_Work order_
Reprint every entry, character for character.

======

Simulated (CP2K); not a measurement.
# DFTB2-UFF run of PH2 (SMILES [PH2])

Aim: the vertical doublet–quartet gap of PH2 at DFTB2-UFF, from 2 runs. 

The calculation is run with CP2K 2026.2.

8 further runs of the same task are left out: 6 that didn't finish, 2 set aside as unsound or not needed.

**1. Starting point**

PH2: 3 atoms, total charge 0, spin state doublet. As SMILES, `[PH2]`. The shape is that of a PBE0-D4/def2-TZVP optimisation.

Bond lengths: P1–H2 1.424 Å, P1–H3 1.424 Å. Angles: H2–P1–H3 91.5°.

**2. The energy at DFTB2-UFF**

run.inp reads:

======

_Problem solution_
Simulated (CP2K); not a measurement.
# DFTB2-UFF run of PH2 (SMILES [PH2])

Aim: the vertical doublet–quartet gap of PH2 at DFTB2-UFF, from 2 runs. 

The calculation is run with CP2K 2026.2.

8 further runs of the same task are left out: 6 that didn't finish, 2 set aside as unsound or not needed.

**1. Starting point**

PH2: 3 atoms, total charge 0, spin state doublet. As SMILES, `[PH2]`. The shape is that of a PBE0-D4/def2-TZVP optimisation.

Bond lengths: P1–H2 1.424 Å, P1–H3 1.424 Å. Angles: H2–P1–H3 91.5°.

**2. The energy at DFTB2-UFF**

run.inp reads:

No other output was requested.